ASSIGNMENT:
The data is to be transcribed in full, with nothing missed.

[Opening RECORDS PROVIDED section]

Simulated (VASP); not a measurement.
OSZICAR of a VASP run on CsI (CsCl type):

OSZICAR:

[Closing RECORDS PROVIDED section]

ANSWER AREA:
Simulated (VASP); not a measurement.
OSZICAR of a VASP run on CsI (CsCl type):

OSZICAR:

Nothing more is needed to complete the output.